*REQUIRED ACTION*: Lines from the start of the data through the line containing "for electronic structure)?" must be given again exactly. Leave the others out.

*AVAILABLE DATA*:
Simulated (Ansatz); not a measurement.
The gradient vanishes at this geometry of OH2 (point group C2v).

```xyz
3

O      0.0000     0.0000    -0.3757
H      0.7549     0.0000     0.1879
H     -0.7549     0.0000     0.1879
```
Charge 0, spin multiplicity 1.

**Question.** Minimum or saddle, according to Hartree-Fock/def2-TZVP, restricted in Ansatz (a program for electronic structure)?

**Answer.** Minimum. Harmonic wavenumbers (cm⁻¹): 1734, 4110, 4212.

*EXERCISE RESULT*:
Simulated (Ansatz); not a measurement.
The gradient vanishes at this geometry of OH2 (point group C2v).

```xyz
3

O      0.0000     0.0000    -0.3757
H      0.7549     0.0000     0.1879
H     -0.7549     0.0000     0.1879
```
Charge 0, spin multiplicity 1.

**Question.** Minimum or saddle, according to Hartree-Fock/def2-TZVP, restricted in Ansatz (a program for electronic structure)?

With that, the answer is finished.